*** Opening Data for analysis ***
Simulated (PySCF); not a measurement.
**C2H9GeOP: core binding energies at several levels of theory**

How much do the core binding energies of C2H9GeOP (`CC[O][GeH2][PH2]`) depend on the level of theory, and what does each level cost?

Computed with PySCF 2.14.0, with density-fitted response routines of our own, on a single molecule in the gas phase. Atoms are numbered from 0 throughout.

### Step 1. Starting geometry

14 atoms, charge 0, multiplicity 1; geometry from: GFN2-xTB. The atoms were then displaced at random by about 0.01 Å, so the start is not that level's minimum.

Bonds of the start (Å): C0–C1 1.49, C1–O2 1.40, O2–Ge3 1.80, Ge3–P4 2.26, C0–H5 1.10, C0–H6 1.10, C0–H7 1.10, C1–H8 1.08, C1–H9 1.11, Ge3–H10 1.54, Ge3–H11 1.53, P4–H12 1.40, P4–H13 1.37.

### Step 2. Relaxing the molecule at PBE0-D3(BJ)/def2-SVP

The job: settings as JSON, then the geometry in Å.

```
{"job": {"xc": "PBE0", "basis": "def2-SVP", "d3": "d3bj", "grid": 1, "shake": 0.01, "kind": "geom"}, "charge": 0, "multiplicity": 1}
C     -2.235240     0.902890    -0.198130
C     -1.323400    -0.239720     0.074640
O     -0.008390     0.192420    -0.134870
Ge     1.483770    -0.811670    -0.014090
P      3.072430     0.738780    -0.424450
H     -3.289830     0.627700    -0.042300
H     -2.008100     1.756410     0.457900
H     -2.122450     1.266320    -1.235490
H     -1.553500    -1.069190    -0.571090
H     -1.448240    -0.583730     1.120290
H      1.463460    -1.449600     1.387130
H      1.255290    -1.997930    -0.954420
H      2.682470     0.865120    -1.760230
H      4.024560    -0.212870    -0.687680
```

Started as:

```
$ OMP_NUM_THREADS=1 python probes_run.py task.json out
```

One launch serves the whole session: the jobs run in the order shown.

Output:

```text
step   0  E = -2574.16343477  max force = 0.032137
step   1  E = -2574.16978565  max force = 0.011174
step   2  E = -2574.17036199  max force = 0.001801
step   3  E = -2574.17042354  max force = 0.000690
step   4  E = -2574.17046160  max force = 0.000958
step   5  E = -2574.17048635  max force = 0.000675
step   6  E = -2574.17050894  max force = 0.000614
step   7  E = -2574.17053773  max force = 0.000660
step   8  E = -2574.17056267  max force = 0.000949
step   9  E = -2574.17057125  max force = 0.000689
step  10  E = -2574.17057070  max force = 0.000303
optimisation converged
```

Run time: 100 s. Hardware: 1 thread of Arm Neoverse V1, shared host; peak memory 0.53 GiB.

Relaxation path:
*** Closing Data for analysis ***

Action item. All that is wanted is a faithful reproduction of the line above with "### Step 1. Starting geometry", the line with "Run time: 100", and every line in between.

Task answer.
### Step 1. Starting geometry

14 atoms, charge 0, multiplicity 1; geometry from: GFN2-xTB. The atoms were then displaced at random by about 0.01 Å, so the start is not that level's minimum.

Bonds of the start (Å): C0–C1 1.49, C1–O2 1.40, O2–Ge3 1.80, Ge3–P4 2.26, C0–H5 1.10, C0–H6 1.10, C0–H7 1.10, C1–H8 1.08, C1–H9 1.11, Ge3–H10 1.54, Ge3–H11 1.53, P4–H12 1.40, P4–H13 1.37.

### Step 2. Relaxing the molecule at PBE0-D3(BJ)/def2-SVP

The job: settings as JSON, then the geometry in Å.

```
{"job": {"xc": "PBE0", "basis": "def2-SVP", "d3": "d3bj", "grid": 1, "shake": 0.01, "kind": "geom"}, "charge": 0, "multiplicity": 1}
C     -2.235240     0.902890    -0.198130
C     -1.323400    -0.239720     0.074640
O     -0.008390     0.192420    -0.134870
Ge     1.483770    -0.811670    -0.014090
P      3.072430     0.738780    -0.424450
H     -3.289830     0.627700    -0.042300
H     -2.008100     1.756410     0.457900
H     -2.122450     1.266320    -1.235490
H     -1.553500    -1.069190    -0.571090
H     -1.448240    -0.583730     1.120290
H      1.463460    -1.449600     1.387130
H      1.255290    -1.997930    -0.954420
H      2.682470     0.865120    -1.760230
H      4.024560    -0.212870    -0.687680
```

Started as:

```
$ OMP_NUM_THREADS=1 python probes_run.py task.json out
```

One launch serves the whole session: the jobs run in the order shown.

Output:

```text
step   0  E = -2574.16343477  max force = 0.032137
step   1  E = -2574.16978565  max force = 0.011174
step   2  E = -2574.17036199  max force = 0.001801
step   3  E = -2574.17042354  max force = 0.000690
step   4  E = -2574.17046160  max force = 0.000958
step   5  E = -2574.17048635  max force = 0.000675
step   6  E = -2574.17050894  max force = 0.000614
step   7  E = -2574.17053773  max force = 0.000660
step   8  E = -2574.17056267  max force = 0.000949
step   9  E = -2574.17057125  max force = 0.000689
step  10  E = -2574.17057070  max force = 0.000303
optimisation converged
```

Run time: 100 s. Hardware: 1 thread of Arm Neoverse V1, shared host; peak memory 0.53 GiB.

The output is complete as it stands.